══════════════════════════════
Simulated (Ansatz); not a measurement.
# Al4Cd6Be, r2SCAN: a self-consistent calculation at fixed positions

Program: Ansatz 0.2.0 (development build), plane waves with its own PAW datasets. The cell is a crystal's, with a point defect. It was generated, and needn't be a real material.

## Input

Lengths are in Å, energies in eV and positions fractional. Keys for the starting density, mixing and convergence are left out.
══════════════════════════════

**Work request**
What do the lines of the material read, from the first through the line with "# Al4Cd6Be, r2SCAN: a"? Transcribe them exactly and stop there.

**Your response**
Simulated (Ansatz); not a measurement.
# Al4Cd6Be, r2SCAN: a self-consistent calculation at fixed positions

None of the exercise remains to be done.